> [Work order]
Return only that part of the material below which starts with the line containing "Aim: the intrinsic" and goes on through the line containing "The structure is", restated exactly.

/---
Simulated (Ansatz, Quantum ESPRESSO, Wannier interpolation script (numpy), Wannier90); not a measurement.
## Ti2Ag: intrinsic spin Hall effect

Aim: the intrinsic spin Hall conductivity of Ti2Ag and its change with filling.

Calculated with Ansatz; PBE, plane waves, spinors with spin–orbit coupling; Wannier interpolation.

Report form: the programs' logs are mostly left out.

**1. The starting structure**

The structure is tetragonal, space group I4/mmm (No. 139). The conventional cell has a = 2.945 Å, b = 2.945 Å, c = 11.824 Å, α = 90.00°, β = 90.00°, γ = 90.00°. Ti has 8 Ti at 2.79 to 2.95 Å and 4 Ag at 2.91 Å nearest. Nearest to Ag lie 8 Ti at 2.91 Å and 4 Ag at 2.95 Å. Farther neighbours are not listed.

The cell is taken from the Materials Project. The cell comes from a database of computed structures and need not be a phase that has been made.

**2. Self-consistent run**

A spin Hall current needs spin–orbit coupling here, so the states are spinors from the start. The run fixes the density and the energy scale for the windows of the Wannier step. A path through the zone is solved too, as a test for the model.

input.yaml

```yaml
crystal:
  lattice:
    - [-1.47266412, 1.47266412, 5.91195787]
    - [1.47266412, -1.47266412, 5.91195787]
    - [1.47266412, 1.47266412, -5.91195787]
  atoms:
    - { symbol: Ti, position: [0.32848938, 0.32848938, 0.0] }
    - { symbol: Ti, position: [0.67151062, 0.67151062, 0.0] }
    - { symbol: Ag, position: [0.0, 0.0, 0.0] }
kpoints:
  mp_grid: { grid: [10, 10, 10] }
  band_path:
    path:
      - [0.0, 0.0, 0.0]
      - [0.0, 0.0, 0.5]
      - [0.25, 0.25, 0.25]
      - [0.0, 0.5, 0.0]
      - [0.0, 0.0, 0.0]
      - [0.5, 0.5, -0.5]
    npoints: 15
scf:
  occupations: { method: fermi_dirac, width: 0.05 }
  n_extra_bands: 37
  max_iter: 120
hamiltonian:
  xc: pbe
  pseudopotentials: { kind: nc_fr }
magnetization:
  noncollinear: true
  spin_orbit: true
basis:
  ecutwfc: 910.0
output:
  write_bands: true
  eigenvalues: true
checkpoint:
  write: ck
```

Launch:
\---

> [Expected answer]
Aim: the intrinsic spin Hall conductivity of Ti2Ag and its change with filling.

Calculated with Ansatz; PBE, plane waves, spinors with spin–orbit coupling; Wannier interpolation.

Report form: the programs' logs are mostly left out.

**1. The starting structure**

The structure is tetragonal, space group I4/mmm (No. 139). The conventional cell has a = 2.945 Å, b = 2.945 Å, c = 11.824 Å, α = 90.00°, β = 90.00°, γ = 90.00°. Ti has 8 Ti at 2.79 to 2.95 Å and 4 Ag at 2.91 Å nearest. Nearest to Ag lie 8 Ti at 2.91 Å and 4 Ag at 2.95 Å. Farther neighbours are not listed.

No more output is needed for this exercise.